*****

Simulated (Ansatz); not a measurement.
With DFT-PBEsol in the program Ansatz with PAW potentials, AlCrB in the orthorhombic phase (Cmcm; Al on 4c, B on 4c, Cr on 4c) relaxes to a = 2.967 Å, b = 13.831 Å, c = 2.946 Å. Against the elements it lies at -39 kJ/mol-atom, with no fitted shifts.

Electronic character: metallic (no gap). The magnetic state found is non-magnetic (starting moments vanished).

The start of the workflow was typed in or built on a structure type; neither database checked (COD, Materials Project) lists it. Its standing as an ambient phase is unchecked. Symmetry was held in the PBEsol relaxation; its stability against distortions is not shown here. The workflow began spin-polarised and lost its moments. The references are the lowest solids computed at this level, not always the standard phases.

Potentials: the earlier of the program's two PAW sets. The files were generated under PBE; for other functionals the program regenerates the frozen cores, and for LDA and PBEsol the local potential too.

*****

* _Work request_:
The full data, transcribed without change, is the expected answer.

* _Written answer_:
Simulated (Ansatz); not a measurement.
With DFT-PBEsol in the program Ansatz with PAW potentials, AlCrB in the orthorhombic phase (Cmcm; Al on 4c, B on 4c, Cr on 4c) relaxes to a = 2.967 Å, b = 13.831 Å, c = 2.946 Å. Against the elements it lies at -39 kJ/mol-atom, with no fitted shifts.

Electronic character: metallic (no gap). The magnetic state found is non-magnetic (starting moments vanished).

The start of the workflow was typed in or built on a structure type; neither database checked (COD, Materials Project) lists it. Its standing as an ambient phase is unchecked. Symmetry was held in the PBEsol relaxation; its stability against distortions is not shown here. The workflow began spin-polarised and lost its moments. The references are the lowest solids computed at this level, not always the standard phases.

Potentials: the earlier of the program's two PAW sets. The files were generated under PBE; for other functionals the program regenerates the frozen cores, and for LDA and PBEsol the local potential too.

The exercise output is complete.